### [Given data]
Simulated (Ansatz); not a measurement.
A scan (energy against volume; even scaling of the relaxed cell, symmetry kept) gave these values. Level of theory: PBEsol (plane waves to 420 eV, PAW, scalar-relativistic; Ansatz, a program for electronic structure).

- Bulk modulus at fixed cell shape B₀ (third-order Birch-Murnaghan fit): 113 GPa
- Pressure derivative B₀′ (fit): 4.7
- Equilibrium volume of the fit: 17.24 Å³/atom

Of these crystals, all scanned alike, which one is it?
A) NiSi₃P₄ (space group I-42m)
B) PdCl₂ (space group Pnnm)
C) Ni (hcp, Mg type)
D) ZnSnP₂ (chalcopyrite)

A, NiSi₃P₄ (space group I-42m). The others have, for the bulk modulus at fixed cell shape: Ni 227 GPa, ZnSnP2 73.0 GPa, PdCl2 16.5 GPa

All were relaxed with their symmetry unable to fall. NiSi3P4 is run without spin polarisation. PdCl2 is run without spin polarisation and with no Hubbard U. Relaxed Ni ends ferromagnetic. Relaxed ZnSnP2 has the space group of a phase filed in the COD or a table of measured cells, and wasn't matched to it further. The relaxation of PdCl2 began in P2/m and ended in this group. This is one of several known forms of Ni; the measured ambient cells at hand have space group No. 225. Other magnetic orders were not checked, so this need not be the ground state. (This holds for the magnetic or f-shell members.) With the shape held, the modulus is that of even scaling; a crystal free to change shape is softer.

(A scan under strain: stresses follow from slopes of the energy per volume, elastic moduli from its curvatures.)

### [Activity]
Using the records above, set down exactly the lines from the one with "B) PdCl₂ (space group Pnnm)" through the one with "A, NiSi₃P₄ (space", inclusive, and nothing more.

### [Response area]
B) PdCl₂ (space group Pnnm)
C) Ni (hcp, Mg type)
D) ZnSnP₂ (chalcopyrite)

A, NiSi₃P₄ (space group I-42m). The others have, for the bulk modulus at fixed cell shape: Ni 227 GPa, ZnSnP2 73.0 GPa, PdCl2 16.5 GPa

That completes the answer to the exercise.